**Exercise**
Output all of the listing below, leaving every line unchanged.

Record excerpts section start
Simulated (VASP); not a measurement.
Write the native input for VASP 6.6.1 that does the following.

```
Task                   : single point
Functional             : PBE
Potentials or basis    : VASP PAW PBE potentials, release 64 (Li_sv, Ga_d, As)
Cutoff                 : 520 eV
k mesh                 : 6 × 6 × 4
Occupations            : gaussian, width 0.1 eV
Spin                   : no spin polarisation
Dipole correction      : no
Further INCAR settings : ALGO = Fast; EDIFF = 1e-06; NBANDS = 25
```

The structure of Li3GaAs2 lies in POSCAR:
Record excerpts section end

**Task solution**
Simulated (VASP); not a measurement.
Write the native input for VASP 6.6.1 that does the following.

```
Task                   : single point
Functional             : PBE
Potentials or basis    : VASP PAW PBE potentials, release 64 (Li_sv, Ga_d, As)
Cutoff                 : 520 eV
k mesh                 : 6 × 6 × 4
Occupations            : gaussian, width 0.1 eV
Spin                   : no spin polarisation
Dipole correction      : no
Further INCAR settings : ALGO = Fast; EDIFF = 1e-06; NBANDS = 25
```

The structure of Li3GaAs2 lies in POSCAR:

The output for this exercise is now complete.